_ _ _ _ _ _ _

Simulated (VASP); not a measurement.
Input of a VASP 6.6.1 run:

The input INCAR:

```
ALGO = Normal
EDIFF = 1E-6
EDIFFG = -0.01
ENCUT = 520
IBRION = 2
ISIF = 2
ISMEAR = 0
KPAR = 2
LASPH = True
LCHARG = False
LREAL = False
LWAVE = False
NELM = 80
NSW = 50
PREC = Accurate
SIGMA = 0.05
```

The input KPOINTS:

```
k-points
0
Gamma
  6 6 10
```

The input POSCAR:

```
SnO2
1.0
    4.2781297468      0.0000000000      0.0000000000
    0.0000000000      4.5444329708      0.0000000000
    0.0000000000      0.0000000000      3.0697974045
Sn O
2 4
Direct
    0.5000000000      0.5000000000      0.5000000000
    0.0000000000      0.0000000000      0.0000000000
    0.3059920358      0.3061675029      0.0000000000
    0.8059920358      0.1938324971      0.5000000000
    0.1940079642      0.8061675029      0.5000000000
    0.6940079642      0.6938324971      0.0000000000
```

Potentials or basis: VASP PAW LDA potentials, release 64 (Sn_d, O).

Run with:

_ _ _ _ _ _ _

• [Work request]
Having read the records, return each one exactly.

• [Answer box]
Simulated (VASP); not a measurement.
Input of a VASP 6.6.1 run:

The input INCAR:

```
ALGO = Normal
EDIFF = 1E-6
EDIFFG = -0.01
ENCUT = 520
IBRION = 2
ISIF = 2
ISMEAR = 0
KPAR = 2
LASPH = True
LCHARG = False
LREAL = False
LWAVE = False
NELM = 80
NSW = 50
PREC = Accurate
SIGMA = 0.05
```

The input KPOINTS:

```
k-points
0
Gamma
  6 6 10
```

The input POSCAR:

```
SnO2
1.0
    4.2781297468      0.0000000000      0.0000000000
    0.0000000000      4.5444329708      0.0000000000
    0.0000000000      0.0000000000      3.0697974045
Sn O
2 4
Direct
    0.5000000000      0.5000000000      0.5000000000
    0.0000000000      0.0000000000      0.0000000000
    0.3059920358      0.3061675029      0.0000000000
    0.8059920358      0.1938324971      0.5000000000
    0.1940079642      0.8061675029      0.5000000000
    0.6940079642      0.6938324971      0.0000000000
```

Potentials or basis: VASP PAW LDA potentials, release 64 (Sn_d, O).

Run with:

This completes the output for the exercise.